Data listing:
───

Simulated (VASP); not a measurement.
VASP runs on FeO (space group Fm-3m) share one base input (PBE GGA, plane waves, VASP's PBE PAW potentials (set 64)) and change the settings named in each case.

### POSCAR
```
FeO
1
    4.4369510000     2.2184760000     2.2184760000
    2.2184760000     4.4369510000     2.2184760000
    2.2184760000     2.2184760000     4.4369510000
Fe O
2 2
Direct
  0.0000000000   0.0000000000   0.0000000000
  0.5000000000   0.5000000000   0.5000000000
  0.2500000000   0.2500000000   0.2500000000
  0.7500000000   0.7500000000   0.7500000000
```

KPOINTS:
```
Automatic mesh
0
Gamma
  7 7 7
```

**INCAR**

───

Give back the material exactly as it is shown above.

Response area:
Simulated (VASP); not a measurement.
VASP runs on FeO (space group Fm-3m) share one base input (PBE GGA, plane waves, VASP's PBE PAW potentials (set 64)) and change the settings named in each case.

### POSCAR
```
FeO
1
    4.4369510000     2.2184760000     2.2184760000
    2.2184760000     4.4369510000     2.2184760000
    2.2184760000     2.2184760000     4.4369510000
Fe O
2 2
Direct
  0.0000000000   0.0000000000   0.0000000000
  0.5000000000   0.5000000000   0.5000000000
  0.2500000000   0.2500000000   0.2500000000
  0.7500000000   0.7500000000   0.7500000000
```

KPOINTS:
```
Automatic mesh
0
Gamma
  7 7 7
```

**INCAR**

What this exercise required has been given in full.